» **Given records**:
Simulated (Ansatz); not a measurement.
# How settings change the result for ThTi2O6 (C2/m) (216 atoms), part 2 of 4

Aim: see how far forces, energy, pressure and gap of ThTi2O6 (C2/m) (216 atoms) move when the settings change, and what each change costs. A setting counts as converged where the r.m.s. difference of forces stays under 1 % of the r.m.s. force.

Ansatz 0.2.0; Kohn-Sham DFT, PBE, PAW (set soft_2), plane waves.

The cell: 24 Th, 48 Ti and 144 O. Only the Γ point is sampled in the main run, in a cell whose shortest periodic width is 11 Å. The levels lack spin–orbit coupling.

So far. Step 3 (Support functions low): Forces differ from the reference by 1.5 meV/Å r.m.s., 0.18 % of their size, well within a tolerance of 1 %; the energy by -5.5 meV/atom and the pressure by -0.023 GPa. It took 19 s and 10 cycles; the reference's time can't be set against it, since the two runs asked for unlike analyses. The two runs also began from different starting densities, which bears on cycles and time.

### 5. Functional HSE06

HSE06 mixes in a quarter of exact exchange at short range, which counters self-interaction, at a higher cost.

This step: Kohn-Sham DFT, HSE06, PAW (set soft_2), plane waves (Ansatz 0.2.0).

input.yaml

» **Work item**: Return nothing but the lines from the start of the listing above through the line containing "This step: Kohn-Sham", exactly as given.

» **Answer section**:
Simulated (Ansatz); not a measurement.
# How settings change the result for ThTi2O6 (C2/m) (216 atoms), part 2 of 4

Aim: see how far forces, energy, pressure and gap of ThTi2O6 (C2/m) (216 atoms) move when the settings change, and what each change costs. A setting counts as converged where the r.m.s. difference of forces stays under 1 % of the r.m.s. force.

Ansatz 0.2.0; Kohn-Sham DFT, PBE, PAW (set soft_2), plane waves.

The cell: 24 Th, 48 Ti and 144 O. Only the Γ point is sampled in the main run, in a cell whose shortest periodic width is 11 Å. The levels lack spin–orbit coupling.

So far. Step 3 (Support functions low): Forces differ from the reference by 1.5 meV/Å r.m.s., 0.18 % of their size, well within a tolerance of 1 %; the energy by -5.5 meV/atom and the pressure by -0.023 GPa. It took 19 s and 10 cycles; the reference's time can't be set against it, since the two runs asked for unlike analyses. The two runs also began from different starting densities, which bears on cycles and time.

### 5. Functional HSE06

HSE06 mixes in a quarter of exact exchange at short range, which counters self-interaction, at a higher cost.

This step: Kohn-Sham DFT, HSE06, PAW (set soft_2), plane waves (Ansatz 0.2.0).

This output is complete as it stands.